▶ Work item: When you reach the line containing "Bonds of the" in the records below, start copying exactly, and stop once you have copied the line containing "## Step 2: Geometry".

▶ Dataset extract:
━━━━━━━━━━
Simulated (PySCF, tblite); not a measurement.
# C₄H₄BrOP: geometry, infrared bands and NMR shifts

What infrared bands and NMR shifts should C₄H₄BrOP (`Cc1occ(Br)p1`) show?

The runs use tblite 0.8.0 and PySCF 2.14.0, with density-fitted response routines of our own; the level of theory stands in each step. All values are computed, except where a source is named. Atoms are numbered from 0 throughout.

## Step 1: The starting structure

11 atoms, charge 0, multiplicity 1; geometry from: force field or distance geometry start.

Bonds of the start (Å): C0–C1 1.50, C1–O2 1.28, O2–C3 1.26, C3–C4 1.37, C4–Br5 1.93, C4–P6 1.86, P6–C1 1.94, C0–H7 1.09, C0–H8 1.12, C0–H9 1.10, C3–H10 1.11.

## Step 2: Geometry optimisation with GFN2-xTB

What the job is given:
━━━━━━━━━━

▶ Your solution:
Bonds of the start (Å): C0–C1 1.50, C1–O2 1.28, O2–C3 1.26, C3–C4 1.37, C4–Br5 1.93, C4–P6 1.86, P6–C1 1.94, C0–H7 1.09, C0–H8 1.12, C0–H9 1.10, C3–H10 1.11.

## Step 2: Geometry optimisation with GFN2-xTB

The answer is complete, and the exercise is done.